### WORK TASK
Could you print all of the data below again, exactly?

### INFORMATION GIVEN
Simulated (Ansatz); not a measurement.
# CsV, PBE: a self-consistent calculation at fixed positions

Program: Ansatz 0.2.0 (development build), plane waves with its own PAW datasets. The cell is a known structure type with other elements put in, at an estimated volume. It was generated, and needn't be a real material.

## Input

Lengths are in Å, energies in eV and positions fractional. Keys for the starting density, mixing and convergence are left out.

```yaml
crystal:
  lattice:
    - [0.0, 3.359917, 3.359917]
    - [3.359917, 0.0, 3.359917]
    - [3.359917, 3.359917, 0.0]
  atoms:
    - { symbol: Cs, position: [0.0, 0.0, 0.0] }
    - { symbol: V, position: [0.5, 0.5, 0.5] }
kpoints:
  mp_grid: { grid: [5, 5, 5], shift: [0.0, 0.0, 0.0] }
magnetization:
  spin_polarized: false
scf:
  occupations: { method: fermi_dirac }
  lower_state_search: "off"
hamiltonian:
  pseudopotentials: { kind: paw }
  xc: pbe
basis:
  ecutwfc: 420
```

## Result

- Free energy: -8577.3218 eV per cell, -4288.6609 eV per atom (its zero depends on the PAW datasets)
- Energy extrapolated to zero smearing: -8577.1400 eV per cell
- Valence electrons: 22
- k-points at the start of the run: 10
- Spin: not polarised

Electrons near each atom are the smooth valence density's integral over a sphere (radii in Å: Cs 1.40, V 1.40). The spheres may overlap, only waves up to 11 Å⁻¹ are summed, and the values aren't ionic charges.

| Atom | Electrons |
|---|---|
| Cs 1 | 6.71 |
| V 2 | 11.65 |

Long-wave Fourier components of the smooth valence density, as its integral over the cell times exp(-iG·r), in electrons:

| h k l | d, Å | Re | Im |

### RESPONSE AREA
Simulated (Ansatz); not a measurement.
# CsV, PBE: a self-consistent calculation at fixed positions

Program: Ansatz 0.2.0 (development build), plane waves with its own PAW datasets. The cell is a known structure type with other elements put in, at an estimated volume. It was generated, and needn't be a real material.

## Input

Lengths are in Å, energies in eV and positions fractional. Keys for the starting density, mixing and convergence are left out.

```yaml
crystal:
  lattice:
    - [0.0, 3.359917, 3.359917]
    - [3.359917, 0.0, 3.359917]
    - [3.359917, 3.359917, 0.0]
  atoms:
    - { symbol: Cs, position: [0.0, 0.0, 0.0] }
    - { symbol: V, position: [0.5, 0.5, 0.5] }
kpoints:
  mp_grid: { grid: [5, 5, 5], shift: [0.0, 0.0, 0.0] }
magnetization:
  spin_polarized: false
scf:
  occupations: { method: fermi_dirac }
  lower_state_search: "off"
hamiltonian:
  pseudopotentials: { kind: paw }
  xc: pbe
basis:
  ecutwfc: 420
```

## Result

- Free energy: -8577.3218 eV per cell, -4288.6609 eV per atom (its zero depends on the PAW datasets)
- Energy extrapolated to zero smearing: -8577.1400 eV per cell
- Valence electrons: 22
- k-points at the start of the run: 10
- Spin: not polarised

Electrons near each atom are the smooth valence density's integral over a sphere (radii in Å: Cs 1.40, V 1.40). The spheres may overlap, only waves up to 11 Å⁻¹ are summed, and the values aren't ionic charges.

| Atom | Electrons |
|---|---|
| Cs 1 | 6.71 |
| V 2 | 11.65 |

Long-wave Fourier components of the smooth valence density, as its integral over the cell times exp(-iG·r), in electrons:

| h k l | d, Å | Re | Im |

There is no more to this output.